(SUPPLIED ENTRIES)
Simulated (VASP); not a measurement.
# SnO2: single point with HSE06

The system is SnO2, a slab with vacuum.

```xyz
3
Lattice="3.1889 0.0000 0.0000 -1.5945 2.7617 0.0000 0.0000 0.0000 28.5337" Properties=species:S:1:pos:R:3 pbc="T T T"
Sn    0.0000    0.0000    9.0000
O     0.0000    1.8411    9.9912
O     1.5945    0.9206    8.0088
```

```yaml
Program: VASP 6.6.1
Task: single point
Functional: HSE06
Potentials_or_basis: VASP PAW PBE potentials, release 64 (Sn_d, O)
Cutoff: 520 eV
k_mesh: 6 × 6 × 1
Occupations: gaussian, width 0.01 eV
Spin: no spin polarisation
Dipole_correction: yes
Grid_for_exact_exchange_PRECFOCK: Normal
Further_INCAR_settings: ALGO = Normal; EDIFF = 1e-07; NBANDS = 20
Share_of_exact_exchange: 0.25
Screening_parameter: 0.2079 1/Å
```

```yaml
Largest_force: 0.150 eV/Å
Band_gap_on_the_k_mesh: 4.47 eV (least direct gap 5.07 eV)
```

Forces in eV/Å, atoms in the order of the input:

(ACTION ITEM) Each line of the material above must be retyped precisely.

(REPLY)
Simulated (VASP); not a measurement.
# SnO2: single point with HSE06

The system is SnO2, a slab with vacuum.

```xyz
3
Lattice="3.1889 0.0000 0.0000 -1.5945 2.7617 0.0000 0.0000 0.0000 28.5337" Properties=species:S:1:pos:R:3 pbc="T T T"
Sn    0.0000    0.0000    9.0000
O     0.0000    1.8411    9.9912
O     1.5945    0.9206    8.0088
```

```yaml
Program: VASP 6.6.1
Task: single point
Functional: HSE06
Potentials_or_basis: VASP PAW PBE potentials, release 64 (Sn_d, O)
Cutoff: 520 eV
k_mesh: 6 × 6 × 1
Occupations: gaussian, width 0.01 eV
Spin: no spin polarisation
Dipole_correction: yes
Grid_for_exact_exchange_PRECFOCK: Normal
Further_INCAR_settings: ALGO = Normal; EDIFF = 1e-07; NBANDS = 20
Share_of_exact_exchange: 0.25
Screening_parameter: 0.2079 1/Å
```

```yaml
Largest_force: 0.150 eV/Å
Band_gap_on_the_k_mesh: 4.47 eV (least direct gap 5.07 eV)
```

Forces in eV/Å, atoms in the order of the input:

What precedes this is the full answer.